__REQUIREMENT__
Copy each entry below exactly as it reads.

__DATA TO EXAMINE__
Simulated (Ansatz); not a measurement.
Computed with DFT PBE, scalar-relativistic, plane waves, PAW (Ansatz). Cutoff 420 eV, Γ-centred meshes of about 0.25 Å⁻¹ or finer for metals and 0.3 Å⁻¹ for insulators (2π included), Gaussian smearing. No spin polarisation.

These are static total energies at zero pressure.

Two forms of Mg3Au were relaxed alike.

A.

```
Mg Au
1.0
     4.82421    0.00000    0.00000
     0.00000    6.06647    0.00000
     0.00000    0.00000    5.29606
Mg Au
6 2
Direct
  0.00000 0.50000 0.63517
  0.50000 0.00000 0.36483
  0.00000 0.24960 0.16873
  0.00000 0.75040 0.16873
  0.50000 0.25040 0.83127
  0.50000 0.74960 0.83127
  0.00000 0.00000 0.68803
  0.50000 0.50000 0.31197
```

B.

__TASK SOLUTION__
Simulated (Ansatz); not a measurement.
Computed with DFT PBE, scalar-relativistic, plane waves, PAW (Ansatz). Cutoff 420 eV, Γ-centred meshes of about 0.25 Å⁻¹ or finer for metals and 0.3 Å⁻¹ for insulators (2π included), Gaussian smearing. No spin polarisation.

These are static total energies at zero pressure.

Two forms of Mg3Au were relaxed alike.

A.

```
Mg Au
1.0
     4.82421    0.00000    0.00000
     0.00000    6.06647    0.00000
     0.00000    0.00000    5.29606
Mg Au
6 2
Direct
  0.00000 0.50000 0.63517
  0.50000 0.00000 0.36483
  0.00000 0.24960 0.16873
  0.00000 0.75040 0.16873
  0.50000 0.25040 0.83127
  0.50000 0.74960 0.83127
  0.00000 0.00000 0.68803
  0.50000 0.50000 0.31197
```

B.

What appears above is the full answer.